## Given information
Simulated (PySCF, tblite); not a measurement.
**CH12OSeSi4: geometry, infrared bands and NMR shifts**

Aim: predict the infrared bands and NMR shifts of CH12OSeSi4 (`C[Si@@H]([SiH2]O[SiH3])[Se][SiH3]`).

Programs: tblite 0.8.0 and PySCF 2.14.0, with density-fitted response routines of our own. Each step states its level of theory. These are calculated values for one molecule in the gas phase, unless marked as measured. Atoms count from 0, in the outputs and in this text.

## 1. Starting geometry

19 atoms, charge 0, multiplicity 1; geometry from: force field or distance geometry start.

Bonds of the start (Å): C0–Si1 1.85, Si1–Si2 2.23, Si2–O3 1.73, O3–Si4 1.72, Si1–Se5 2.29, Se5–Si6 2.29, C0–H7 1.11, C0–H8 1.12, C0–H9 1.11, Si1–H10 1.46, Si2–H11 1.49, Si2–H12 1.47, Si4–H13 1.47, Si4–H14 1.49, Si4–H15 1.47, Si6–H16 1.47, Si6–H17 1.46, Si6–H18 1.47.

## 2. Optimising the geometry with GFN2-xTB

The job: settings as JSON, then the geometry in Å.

## Brief
Repeat every line of the listing without a single difference.

## Task answer
Simulated (PySCF, tblite); not a measurement.
**CH12OSeSi4: geometry, infrared bands and NMR shifts**

Aim: predict the infrared bands and NMR shifts of CH12OSeSi4 (`C[Si@@H]([SiH2]O[SiH3])[Se][SiH3]`).

Programs: tblite 0.8.0 and PySCF 2.14.0, with density-fitted response routines of our own. Each step states its level of theory. These are calculated values for one molecule in the gas phase, unless marked as measured. Atoms count from 0, in the outputs and in this text.

## 1. Starting geometry

19 atoms, charge 0, multiplicity 1; geometry from: force field or distance geometry start.

Bonds of the start (Å): C0–Si1 1.85, Si1–Si2 2.23, Si2–O3 1.73, O3–Si4 1.72, Si1–Se5 2.29, Se5–Si6 2.29, C0–H7 1.11, C0–H8 1.12, C0–H9 1.11, Si1–H10 1.46, Si2–H11 1.49, Si2–H12 1.47, Si4–H13 1.47, Si4–H14 1.49, Si4–H15 1.47, Si6–H16 1.47, Si6–H17 1.46, Si6–H18 1.47.

## 2. Optimising the geometry with GFN2-xTB

The job: settings as JSON, then the geometry in Å.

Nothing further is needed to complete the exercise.